▶ [Information supplied]:
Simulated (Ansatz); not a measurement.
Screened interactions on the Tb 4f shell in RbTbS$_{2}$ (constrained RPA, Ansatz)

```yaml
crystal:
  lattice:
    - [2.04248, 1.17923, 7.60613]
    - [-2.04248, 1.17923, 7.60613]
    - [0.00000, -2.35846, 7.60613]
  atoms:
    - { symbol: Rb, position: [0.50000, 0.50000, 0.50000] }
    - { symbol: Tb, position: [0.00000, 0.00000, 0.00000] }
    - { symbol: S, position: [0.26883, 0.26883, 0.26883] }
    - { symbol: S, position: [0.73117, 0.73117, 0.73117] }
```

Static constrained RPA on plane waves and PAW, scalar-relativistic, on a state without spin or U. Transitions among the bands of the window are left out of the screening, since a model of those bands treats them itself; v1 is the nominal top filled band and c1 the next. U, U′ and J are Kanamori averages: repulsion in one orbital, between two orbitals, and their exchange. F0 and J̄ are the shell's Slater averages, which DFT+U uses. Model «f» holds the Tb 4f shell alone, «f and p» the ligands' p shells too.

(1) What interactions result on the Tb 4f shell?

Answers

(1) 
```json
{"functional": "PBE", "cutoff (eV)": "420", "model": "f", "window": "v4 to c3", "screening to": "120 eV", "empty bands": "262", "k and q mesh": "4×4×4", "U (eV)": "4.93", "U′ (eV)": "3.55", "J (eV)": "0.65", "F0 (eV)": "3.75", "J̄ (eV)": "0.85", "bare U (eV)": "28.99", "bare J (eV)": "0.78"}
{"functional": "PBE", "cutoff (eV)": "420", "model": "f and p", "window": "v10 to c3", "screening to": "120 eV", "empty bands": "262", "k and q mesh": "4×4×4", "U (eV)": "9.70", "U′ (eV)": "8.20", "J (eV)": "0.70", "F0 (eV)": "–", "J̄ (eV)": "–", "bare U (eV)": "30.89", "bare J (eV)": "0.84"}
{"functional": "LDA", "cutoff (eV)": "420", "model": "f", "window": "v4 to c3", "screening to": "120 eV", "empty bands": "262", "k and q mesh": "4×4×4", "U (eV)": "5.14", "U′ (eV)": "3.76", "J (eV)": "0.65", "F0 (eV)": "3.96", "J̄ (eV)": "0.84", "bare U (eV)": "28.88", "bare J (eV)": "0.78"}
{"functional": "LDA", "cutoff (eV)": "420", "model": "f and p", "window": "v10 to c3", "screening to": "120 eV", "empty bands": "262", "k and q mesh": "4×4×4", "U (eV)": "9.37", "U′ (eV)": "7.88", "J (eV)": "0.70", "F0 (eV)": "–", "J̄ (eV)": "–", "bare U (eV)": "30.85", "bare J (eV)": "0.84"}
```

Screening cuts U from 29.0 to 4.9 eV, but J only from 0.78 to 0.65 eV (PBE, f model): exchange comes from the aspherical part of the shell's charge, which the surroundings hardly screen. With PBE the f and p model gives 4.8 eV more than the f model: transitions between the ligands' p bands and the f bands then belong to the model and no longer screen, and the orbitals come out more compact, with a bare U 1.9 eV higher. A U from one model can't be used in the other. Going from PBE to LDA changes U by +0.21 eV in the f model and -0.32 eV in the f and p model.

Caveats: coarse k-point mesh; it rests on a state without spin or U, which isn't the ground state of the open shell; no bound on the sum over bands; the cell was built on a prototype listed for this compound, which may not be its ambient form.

▶ [Assigned task]:
Lines from the top of the data above through the line with "Static constrained RPA", both ends included: copy them exactly, nothing more.

▶ [Answer box]:
Simulated (Ansatz); not a measurement.
Screened interactions on the Tb 4f shell in RbTbS$_{2}$ (constrained RPA, Ansatz)

```yaml
crystal:
  lattice:
    - [2.04248, 1.17923, 7.60613]
    - [-2.04248, 1.17923, 7.60613]
    - [0.00000, -2.35846, 7.60613]
  atoms:
    - { symbol: Rb, position: [0.50000, 0.50000, 0.50000] }
    - { symbol: Tb, position: [0.00000, 0.00000, 0.00000] }
    - { symbol: S, position: [0.26883, 0.26883, 0.26883] }
    - { symbol: S, position: [0.73117, 0.73117, 0.73117] }
```

Static constrained RPA on plane waves and PAW, scalar-relativistic, on a state without spin or U. Transitions among the bands of the window are left out of the screening, since a model of those bands treats them itself; v1 is the nominal top filled band and c1 the next. U, U′ and J are Kanamori averages: repulsion in one orbital, between two orbitals, and their exchange. F0 and J̄ are the shell's Slater averages, which DFT+U uses. Model «f» holds the Tb 4f shell alone, «f and p» the ligands' p shells too.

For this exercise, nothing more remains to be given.